WORK INSTRUCTION -
Can you return the records below exactly as they stand, but only from the first line through the one with "# Cu4Sb4Se8, PBE: a"?

INPUT DATA -
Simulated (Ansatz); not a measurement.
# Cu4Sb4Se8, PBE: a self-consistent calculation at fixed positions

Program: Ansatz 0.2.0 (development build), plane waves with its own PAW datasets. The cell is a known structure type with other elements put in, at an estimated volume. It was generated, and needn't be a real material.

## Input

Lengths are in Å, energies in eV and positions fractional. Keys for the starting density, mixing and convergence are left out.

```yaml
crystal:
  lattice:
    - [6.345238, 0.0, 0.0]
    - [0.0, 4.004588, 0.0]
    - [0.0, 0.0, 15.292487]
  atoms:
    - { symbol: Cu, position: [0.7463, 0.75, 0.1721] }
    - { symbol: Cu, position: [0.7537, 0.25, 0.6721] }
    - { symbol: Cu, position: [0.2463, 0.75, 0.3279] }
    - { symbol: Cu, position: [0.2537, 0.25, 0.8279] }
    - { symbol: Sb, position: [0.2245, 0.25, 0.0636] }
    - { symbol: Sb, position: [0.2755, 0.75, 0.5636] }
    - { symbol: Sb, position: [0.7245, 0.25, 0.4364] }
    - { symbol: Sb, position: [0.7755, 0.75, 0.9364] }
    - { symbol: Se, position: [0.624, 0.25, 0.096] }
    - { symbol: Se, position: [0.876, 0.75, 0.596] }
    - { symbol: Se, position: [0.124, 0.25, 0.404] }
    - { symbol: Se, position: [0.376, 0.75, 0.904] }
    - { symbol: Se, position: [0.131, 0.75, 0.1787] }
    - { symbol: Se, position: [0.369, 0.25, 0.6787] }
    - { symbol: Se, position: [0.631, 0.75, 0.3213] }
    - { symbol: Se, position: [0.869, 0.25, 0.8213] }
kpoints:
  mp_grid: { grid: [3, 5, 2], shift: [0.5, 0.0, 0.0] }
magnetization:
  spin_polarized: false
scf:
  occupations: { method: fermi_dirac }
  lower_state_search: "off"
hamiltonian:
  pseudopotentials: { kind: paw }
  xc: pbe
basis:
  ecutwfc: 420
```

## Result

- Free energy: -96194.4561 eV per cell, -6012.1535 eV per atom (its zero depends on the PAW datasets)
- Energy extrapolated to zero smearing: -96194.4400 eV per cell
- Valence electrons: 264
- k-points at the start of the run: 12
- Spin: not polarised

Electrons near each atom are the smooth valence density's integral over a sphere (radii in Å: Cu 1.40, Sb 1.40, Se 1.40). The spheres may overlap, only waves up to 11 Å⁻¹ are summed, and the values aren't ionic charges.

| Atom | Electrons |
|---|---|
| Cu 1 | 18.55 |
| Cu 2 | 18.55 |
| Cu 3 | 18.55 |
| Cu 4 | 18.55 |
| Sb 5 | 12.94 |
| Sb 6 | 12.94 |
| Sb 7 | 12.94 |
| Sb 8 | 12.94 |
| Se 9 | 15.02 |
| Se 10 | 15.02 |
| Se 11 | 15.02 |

WRITTEN SOLUTION -
Simulated (Ansatz); not a measurement.
# Cu4Sb4Se8, PBE: a self-consistent calculation at fixed positions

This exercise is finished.